● REQUIRED ACTION:
Go from the first line below to the one with "Run this with" and print each line exactly.

● RECORD EXCERPTS:
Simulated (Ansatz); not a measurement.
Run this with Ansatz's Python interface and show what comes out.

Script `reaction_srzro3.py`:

● PROBLEM SOLUTION:
Simulated (Ansatz); not a measurement.
Run this with Ansatz's Python interface and show what comes out.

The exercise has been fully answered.